*ENTRIES PROVIDED:*
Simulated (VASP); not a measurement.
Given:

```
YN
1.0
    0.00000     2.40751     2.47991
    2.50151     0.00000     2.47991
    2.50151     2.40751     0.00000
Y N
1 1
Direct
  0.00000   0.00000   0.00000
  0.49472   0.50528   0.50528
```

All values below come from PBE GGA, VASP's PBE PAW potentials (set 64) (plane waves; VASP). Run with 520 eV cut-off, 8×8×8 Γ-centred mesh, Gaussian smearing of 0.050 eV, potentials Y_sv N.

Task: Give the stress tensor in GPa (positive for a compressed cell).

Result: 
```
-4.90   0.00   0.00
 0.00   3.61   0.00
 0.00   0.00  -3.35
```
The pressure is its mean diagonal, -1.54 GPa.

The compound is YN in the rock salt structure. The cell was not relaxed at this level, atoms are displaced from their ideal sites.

*WORK TASK:* Beginning at the line above that contains "Task: Give the", return each line exactly through the line that contains "The pressure is its mean diagonal, -1.54 GPa.", and no others.

*WRITTEN SOLUTION:*
Task: Give the stress tensor in GPa (positive for a compressed cell).

Result: 
```
-4.90   0.00   0.00
 0.00   3.61   0.00
 0.00   0.00  -3.35
```
The pressure is its mean diagonal, -1.54 GPa.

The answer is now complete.